**Study material**.
========

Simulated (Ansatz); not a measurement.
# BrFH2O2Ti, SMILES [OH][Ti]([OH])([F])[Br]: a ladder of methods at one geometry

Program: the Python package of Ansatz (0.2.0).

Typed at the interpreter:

========

**Action item**. Every record is to be retyped exactly as given.

**Your response**.
Simulated (Ansatz); not a measurement.
# BrFH2O2Ti, SMILES [OH][Ti]([OH])([F])[Br]: a ladder of methods at one geometry

Program: the Python package of Ansatz (0.2.0).

Typed at the interpreter:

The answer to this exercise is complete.